▶ _Data shown_
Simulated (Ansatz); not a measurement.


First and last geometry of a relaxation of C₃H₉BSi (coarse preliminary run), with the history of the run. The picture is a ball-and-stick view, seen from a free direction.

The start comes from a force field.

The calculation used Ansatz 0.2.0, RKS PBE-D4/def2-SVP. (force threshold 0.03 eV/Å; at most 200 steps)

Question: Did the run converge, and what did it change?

▶ _Activity_
Give back each record exactly, from the first line through the last.

▶ _Answer section_
Simulated (Ansatz); not a measurement.


First and last geometry of a relaxation of C₃H₉BSi (coarse preliminary run), with the history of the run. The picture is a ball-and-stick view, seen from a free direction.

The start comes from a force field.

The calculation used Ansatz 0.2.0, RKS PBE-D4/def2-SVP. (force threshold 0.03 eV/Å; at most 200 steps)

Question: Did the run converge, and what did it change?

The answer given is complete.